(Source material)
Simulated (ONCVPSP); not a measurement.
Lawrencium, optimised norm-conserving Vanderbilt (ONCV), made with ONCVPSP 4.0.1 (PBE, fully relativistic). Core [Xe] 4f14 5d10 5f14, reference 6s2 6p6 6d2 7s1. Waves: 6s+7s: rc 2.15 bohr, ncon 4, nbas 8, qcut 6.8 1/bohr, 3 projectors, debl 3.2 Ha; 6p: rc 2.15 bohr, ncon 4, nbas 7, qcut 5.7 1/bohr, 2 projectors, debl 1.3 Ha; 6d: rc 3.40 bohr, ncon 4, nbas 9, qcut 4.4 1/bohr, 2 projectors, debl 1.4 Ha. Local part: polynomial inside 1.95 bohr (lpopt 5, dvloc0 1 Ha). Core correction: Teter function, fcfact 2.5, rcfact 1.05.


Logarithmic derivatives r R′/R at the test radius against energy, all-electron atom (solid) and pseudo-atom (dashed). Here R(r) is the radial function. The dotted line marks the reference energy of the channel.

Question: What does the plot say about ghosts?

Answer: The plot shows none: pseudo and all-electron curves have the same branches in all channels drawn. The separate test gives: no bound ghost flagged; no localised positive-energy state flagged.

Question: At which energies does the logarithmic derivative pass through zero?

(Required action)
All that is wanted is an exact copy of the lines above from the one with "Lawrencium, optimised norm-conserving" through the one with "Question: What does", with both ends included.

(Result)
Lawrencium, optimised norm-conserving Vanderbilt (ONCV), made with ONCVPSP 4.0.1 (PBE, fully relativistic). Core [Xe] 4f14 5d10 5f14, reference 6s2 6p6 6d2 7s1. Waves: 6s+7s: rc 2.15 bohr, ncon 4, nbas 8, qcut 6.8 1/bohr, 3 projectors, debl 3.2 Ha; 6p: rc 2.15 bohr, ncon 4, nbas 7, qcut 5.7 1/bohr, 2 projectors, debl 1.3 Ha; 6d: rc 3.40 bohr, ncon 4, nbas 9, qcut 4.4 1/bohr, 2 projectors, debl 1.4 Ha. Local part: polynomial inside 1.95 bohr (lpopt 5, dvloc0 1 Ha). Core correction: Teter function, fcfact 2.5, rcfact 1.05.


Logarithmic derivatives r R′/R at the test radius against energy, all-electron atom (solid) and pseudo-atom (dashed). Here R(r) is the radial function. The dotted line marks the reference energy of the channel.

Question: What does the plot say about ghosts?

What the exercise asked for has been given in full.